[Data for review]
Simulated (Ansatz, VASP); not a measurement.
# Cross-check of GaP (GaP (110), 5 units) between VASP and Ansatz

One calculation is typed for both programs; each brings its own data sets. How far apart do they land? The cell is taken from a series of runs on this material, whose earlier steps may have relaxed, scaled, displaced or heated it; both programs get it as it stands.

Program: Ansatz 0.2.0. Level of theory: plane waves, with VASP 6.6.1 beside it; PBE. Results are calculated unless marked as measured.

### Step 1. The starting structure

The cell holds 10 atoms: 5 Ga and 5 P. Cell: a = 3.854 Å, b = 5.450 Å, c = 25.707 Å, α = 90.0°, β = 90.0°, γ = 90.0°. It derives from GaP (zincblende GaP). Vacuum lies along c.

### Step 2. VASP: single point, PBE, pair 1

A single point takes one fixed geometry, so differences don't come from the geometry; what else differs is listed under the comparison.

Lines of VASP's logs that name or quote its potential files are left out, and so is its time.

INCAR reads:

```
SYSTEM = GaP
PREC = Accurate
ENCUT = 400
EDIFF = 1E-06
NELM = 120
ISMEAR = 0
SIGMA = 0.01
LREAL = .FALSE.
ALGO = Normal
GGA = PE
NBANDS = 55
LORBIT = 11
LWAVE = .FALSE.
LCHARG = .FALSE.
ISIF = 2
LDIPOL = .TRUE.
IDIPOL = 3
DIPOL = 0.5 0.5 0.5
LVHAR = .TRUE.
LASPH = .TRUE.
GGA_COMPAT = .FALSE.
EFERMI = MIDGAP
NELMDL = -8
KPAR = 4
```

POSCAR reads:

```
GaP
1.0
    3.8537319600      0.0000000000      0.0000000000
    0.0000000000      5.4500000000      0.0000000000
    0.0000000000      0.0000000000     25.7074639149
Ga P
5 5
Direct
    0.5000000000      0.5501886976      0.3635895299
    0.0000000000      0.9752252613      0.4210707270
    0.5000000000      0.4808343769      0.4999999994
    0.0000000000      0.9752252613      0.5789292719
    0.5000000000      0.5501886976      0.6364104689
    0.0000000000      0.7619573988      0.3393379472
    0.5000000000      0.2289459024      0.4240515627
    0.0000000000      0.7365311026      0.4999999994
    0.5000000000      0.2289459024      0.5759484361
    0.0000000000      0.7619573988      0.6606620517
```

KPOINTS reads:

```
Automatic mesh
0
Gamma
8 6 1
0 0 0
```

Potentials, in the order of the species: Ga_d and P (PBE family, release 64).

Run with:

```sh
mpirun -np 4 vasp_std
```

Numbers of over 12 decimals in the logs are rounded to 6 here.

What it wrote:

[Activity] For this exercise, output exactly the lines above from the line with "Program: Ansatz 0.2.0." to the line with "### Step 2. VASP: single point, PBE, pair 1", counting both, and leave out the rest.

[Exercise response]
Program: Ansatz 0.2.0. Level of theory: plane waves, with VASP 6.6.1 beside it; PBE. Results are calculated unless marked as measured.

### Step 1. The starting structure

The cell holds 10 atoms: 5 Ga and 5 P. Cell: a = 3.854 Å, b = 5.450 Å, c = 25.707 Å, α = 90.0°, β = 90.0°, γ = 90.0°. It derives from GaP (zincblende GaP). Vacuum lies along c.

### Step 2. VASP: single point, PBE, pair 1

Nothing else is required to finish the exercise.